(Beginning of DATASET)

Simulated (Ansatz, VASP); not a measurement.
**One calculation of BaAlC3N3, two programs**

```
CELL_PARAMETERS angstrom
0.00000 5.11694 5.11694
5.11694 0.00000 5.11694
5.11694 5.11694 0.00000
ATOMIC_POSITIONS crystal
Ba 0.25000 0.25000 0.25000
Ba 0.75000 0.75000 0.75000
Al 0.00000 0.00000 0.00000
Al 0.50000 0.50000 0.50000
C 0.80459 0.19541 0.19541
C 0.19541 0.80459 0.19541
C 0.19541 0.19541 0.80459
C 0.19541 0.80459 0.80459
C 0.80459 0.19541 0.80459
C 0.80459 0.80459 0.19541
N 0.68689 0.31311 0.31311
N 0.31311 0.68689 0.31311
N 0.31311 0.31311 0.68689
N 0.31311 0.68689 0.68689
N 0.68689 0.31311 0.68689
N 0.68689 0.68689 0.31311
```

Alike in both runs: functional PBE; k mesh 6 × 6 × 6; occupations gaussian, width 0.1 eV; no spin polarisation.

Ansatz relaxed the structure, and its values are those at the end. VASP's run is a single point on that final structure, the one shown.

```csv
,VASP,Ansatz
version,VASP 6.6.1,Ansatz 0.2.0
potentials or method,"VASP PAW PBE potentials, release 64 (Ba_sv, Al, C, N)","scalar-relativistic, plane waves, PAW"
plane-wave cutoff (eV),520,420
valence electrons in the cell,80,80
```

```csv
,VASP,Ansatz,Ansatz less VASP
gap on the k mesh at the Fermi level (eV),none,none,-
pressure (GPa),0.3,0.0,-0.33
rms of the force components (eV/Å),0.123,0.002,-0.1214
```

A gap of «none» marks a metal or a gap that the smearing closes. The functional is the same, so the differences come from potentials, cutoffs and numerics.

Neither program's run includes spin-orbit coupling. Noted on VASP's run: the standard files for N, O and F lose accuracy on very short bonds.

(End of DATASET)

WORK INSTRUCTION:
Reproduce exactly the first line of the listing and every line after it, through the one containing "cutoffs and numerics.". Nothing else belongs in the output.

ANSWER SPACE:
Simulated (Ansatz, VASP); not a measurement.
**One calculation of BaAlC3N3, two programs**

```
CELL_PARAMETERS angstrom
0.00000 5.11694 5.11694
5.11694 0.00000 5.11694
5.11694 5.11694 0.00000
ATOMIC_POSITIONS crystal
Ba 0.25000 0.25000 0.25000
Ba 0.75000 0.75000 0.75000
Al 0.00000 0.00000 0.00000
Al 0.50000 0.50000 0.50000
C 0.80459 0.19541 0.19541
C 0.19541 0.80459 0.19541
C 0.19541 0.19541 0.80459
C 0.19541 0.80459 0.80459
C 0.80459 0.19541 0.80459
C 0.80459 0.80459 0.19541
N 0.68689 0.31311 0.31311
N 0.31311 0.68689 0.31311
N 0.31311 0.31311 0.68689
N 0.31311 0.68689 0.68689
N 0.68689 0.31311 0.68689
N 0.68689 0.68689 0.31311
```

Alike in both runs: functional PBE; k mesh 6 × 6 × 6; occupations gaussian, width 0.1 eV; no spin polarisation.

Ansatz relaxed the structure, and its values are those at the end. VASP's run is a single point on that final structure, the one shown.

```csv
,VASP,Ansatz
version,VASP 6.6.1,Ansatz 0.2.0
potentials or method,"VASP PAW PBE potentials, release 64 (Ba_sv, Al, C, N)","scalar-relativistic, plane waves, PAW"
plane-wave cutoff (eV),520,420
valence electrons in the cell,80,80
```

```csv
,VASP,Ansatz,Ansatz less VASP
gap on the k mesh at the Fermi level (eV),none,none,-
pressure (GPa),0.3,0.0,-0.33
rms of the force components (eV/Å),0.123,0.002,-0.1214
```

A gap of «none» marks a metal or a gap that the smearing closes. The functional is the same, so the differences come from potentials, cutoffs and numerics.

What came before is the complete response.